**Record excerpts**
○ ○ ○ ○ ○

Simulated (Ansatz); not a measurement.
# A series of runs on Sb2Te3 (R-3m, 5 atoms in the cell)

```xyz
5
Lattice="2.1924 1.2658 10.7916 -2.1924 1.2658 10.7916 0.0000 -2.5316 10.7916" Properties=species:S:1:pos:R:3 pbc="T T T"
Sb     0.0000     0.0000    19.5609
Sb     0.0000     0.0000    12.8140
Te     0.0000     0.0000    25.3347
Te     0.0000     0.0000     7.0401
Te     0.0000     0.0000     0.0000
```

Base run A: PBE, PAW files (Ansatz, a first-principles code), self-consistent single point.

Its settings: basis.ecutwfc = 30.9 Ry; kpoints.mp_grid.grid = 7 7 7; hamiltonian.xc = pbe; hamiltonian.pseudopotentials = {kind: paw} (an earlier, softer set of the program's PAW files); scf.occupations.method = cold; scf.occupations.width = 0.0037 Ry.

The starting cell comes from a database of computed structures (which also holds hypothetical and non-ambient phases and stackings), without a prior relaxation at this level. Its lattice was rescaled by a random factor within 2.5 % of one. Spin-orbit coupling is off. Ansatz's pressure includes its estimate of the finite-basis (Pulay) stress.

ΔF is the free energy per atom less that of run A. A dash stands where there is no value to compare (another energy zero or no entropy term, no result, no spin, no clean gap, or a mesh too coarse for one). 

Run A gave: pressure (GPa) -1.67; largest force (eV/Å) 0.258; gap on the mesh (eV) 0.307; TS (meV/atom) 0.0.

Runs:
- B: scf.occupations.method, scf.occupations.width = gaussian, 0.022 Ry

○ ○ ○ ○ ○

**Work task**
Repeat the lines from the first one in the records through the line containing "Its settings: basis.ecutwfc", exactly as written, and nothing else.

**Answer section**
Simulated (Ansatz); not a measurement.
# A series of runs on Sb2Te3 (R-3m, 5 atoms in the cell)

```xyz
5
Lattice="2.1924 1.2658 10.7916 -2.1924 1.2658 10.7916 0.0000 -2.5316 10.7916" Properties=species:S:1:pos:R:3 pbc="T T T"
Sb     0.0000     0.0000    19.5609
Sb     0.0000     0.0000    12.8140
Te     0.0000     0.0000    25.3347
Te     0.0000     0.0000     7.0401
Te     0.0000     0.0000     0.0000
```

Base run A: PBE, PAW files (Ansatz, a first-principles code), self-consistent single point.

Its settings: basis.ecutwfc = 30.9 Ry; kpoints.mp_grid.grid = 7 7 7; hamiltonian.xc = pbe; hamiltonian.pseudopotentials = {kind: paw} (an earlier, softer set of the program's PAW files); scf.occupations.method = cold; scf.occupations.width = 0.0037 Ry.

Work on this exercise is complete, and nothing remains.